Data supplied
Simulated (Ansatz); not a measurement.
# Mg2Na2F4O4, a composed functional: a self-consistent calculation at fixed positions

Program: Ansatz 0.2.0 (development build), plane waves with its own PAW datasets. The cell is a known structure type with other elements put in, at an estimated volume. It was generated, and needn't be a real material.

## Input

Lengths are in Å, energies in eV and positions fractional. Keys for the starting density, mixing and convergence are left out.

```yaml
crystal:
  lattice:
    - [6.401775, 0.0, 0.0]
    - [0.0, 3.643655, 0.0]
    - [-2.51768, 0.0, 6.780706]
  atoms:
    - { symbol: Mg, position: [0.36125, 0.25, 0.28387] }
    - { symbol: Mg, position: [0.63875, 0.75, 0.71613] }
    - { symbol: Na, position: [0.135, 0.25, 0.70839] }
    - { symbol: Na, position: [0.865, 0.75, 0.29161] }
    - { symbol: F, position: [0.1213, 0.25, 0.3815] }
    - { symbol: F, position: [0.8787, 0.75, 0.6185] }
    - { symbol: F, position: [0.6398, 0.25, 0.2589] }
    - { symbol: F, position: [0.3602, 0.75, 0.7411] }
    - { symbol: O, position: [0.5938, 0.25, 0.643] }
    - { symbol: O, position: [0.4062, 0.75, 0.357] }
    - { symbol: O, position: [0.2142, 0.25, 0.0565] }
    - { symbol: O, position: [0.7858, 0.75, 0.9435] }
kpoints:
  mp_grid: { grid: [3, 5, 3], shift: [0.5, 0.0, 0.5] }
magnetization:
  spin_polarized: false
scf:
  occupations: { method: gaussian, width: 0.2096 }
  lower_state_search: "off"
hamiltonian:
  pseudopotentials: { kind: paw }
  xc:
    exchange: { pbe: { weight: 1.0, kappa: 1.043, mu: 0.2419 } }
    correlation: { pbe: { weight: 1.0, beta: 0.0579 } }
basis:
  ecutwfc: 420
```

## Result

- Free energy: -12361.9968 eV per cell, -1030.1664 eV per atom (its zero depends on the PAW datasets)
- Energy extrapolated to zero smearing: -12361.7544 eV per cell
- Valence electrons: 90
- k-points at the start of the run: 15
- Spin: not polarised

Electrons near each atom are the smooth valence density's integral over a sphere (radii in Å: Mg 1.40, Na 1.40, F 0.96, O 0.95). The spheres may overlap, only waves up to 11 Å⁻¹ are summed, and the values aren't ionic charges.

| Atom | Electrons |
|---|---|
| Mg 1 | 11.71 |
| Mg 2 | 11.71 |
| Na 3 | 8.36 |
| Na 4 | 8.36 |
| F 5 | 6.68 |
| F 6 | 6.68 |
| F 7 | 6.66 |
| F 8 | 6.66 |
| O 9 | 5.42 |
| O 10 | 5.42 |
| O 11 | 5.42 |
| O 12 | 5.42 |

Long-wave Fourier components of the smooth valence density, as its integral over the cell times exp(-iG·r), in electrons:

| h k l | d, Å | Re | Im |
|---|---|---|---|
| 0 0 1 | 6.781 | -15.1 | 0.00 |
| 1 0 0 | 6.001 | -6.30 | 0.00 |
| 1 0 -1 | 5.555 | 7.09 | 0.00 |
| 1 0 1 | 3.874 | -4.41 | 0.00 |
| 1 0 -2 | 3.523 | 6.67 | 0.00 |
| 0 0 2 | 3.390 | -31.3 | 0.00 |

Work item
Reproduce, please, the lines of the material from its first line down to the line containing "# Mg2Na2F4O4, a", keeping both ends and nothing beyond them.

Exercise result
Simulated (Ansatz); not a measurement.
# Mg2Na2F4O4, a composed functional: a self-consistent calculation at fixed positions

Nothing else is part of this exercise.